■ Work instruction
Each entry has to be copied exactly, with nothing missed.

_ _ _ _ _
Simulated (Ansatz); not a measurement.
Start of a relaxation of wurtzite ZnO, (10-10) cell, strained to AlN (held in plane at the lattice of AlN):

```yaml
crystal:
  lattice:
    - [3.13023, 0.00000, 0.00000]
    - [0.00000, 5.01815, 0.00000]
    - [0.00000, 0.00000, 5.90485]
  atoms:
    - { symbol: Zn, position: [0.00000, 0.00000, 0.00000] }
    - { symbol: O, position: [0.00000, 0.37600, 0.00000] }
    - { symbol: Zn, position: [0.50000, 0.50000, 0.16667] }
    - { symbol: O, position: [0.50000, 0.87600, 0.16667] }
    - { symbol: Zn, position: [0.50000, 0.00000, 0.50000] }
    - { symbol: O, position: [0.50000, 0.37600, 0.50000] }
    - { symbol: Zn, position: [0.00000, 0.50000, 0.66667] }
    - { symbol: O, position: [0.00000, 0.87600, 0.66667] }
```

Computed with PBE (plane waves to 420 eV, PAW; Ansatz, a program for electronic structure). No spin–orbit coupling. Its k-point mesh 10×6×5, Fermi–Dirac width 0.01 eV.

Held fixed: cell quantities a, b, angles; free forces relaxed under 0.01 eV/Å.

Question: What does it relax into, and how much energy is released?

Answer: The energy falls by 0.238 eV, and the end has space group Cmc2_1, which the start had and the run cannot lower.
_ _ _ _ _

■ Exercise result
Simulated (Ansatz); not a measurement.
Start of a relaxation of wurtzite ZnO, (10-10) cell, strained to AlN (held in plane at the lattice of AlN):

```yaml
crystal:
  lattice:
    - [3.13023, 0.00000, 0.00000]
    - [0.00000, 5.01815, 0.00000]
    - [0.00000, 0.00000, 5.90485]
  atoms:
    - { symbol: Zn, position: [0.00000, 0.00000, 0.00000] }
    - { symbol: O, position: [0.00000, 0.37600, 0.00000] }
    - { symbol: Zn, position: [0.50000, 0.50000, 0.16667] }
    - { symbol: O, position: [0.50000, 0.87600, 0.16667] }
    - { symbol: Zn, position: [0.50000, 0.00000, 0.50000] }
    - { symbol: O, position: [0.50000, 0.37600, 0.50000] }
    - { symbol: Zn, position: [0.00000, 0.50000, 0.66667] }
    - { symbol: O, position: [0.00000, 0.87600, 0.66667] }
```

Computed with PBE (plane waves to 420 eV, PAW; Ansatz, a program for electronic structure). No spin–orbit coupling. Its k-point mesh 10×6×5, Fermi–Dirac width 0.01 eV.

Held fixed: cell quantities a, b, angles; free forces relaxed under 0.01 eV/Å.

Question: What does it relax into, and how much energy is released?

Answer: The energy falls by 0.238 eV, and the end has space group Cmc2_1, which the start had and the run cannot lower.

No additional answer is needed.